Work order
Nothing but the data itself, reproduced exactly, is the expected answer.

>>>
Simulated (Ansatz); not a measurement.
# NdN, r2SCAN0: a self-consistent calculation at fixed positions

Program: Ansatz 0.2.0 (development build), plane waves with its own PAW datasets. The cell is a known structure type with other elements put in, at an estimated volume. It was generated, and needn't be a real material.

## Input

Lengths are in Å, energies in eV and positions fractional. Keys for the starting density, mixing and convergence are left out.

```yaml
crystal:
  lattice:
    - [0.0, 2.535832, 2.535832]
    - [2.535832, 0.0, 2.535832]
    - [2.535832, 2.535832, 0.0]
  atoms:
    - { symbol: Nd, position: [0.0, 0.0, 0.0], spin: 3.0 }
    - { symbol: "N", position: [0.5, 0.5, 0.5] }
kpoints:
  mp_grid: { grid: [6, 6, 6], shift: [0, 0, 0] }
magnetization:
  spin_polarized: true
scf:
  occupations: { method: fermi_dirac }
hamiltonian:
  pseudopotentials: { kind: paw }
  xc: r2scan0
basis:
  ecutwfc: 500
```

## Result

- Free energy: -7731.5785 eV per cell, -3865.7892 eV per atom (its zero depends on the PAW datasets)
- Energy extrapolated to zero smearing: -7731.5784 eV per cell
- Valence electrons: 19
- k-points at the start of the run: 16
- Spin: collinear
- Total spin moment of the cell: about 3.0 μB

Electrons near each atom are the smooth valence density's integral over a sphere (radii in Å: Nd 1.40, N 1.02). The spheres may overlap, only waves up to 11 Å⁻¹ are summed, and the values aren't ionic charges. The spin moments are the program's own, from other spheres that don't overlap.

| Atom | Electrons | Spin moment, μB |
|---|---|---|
<<<

Solution
Simulated (Ansatz); not a measurement.
# NdN, r2SCAN0: a self-consistent calculation at fixed positions

Program: Ansatz 0.2.0 (development build), plane waves with its own PAW datasets. The cell is a known structure type with other elements put in, at an estimated volume. It was generated, and needn't be a real material.

## Input

Lengths are in Å, energies in eV and positions fractional. Keys for the starting density, mixing and convergence are left out.

```yaml
crystal:
  lattice:
    - [0.0, 2.535832, 2.535832]
    - [2.535832, 0.0, 2.535832]
    - [2.535832, 2.535832, 0.0]
  atoms:
    - { symbol: Nd, position: [0.0, 0.0, 0.0], spin: 3.0 }
    - { symbol: "N", position: [0.5, 0.5, 0.5] }
kpoints:
  mp_grid: { grid: [6, 6, 6], shift: [0, 0, 0] }
magnetization:
  spin_polarized: true
scf:
  occupations: { method: fermi_dirac }
hamiltonian:
  pseudopotentials: { kind: paw }
  xc: r2scan0
basis:
  ecutwfc: 500
```

## Result

- Free energy: -7731.5785 eV per cell, -3865.7892 eV per atom (its zero depends on the PAW datasets)
- Energy extrapolated to zero smearing: -7731.5784 eV per cell
- Valence electrons: 19
- k-points at the start of the run: 16
- Spin: collinear
- Total spin moment of the cell: about 3.0 μB

Electrons near each atom are the smooth valence density's integral over a sphere (radii in Å: Nd 1.40, N 1.02). The spheres may overlap, only waves up to 11 Å⁻¹ are summed, and the values aren't ionic charges. The spin moments are the program's own, from other spheres that don't overlap.

| Atom | Electrons | Spin moment, μB |
|---|---|---|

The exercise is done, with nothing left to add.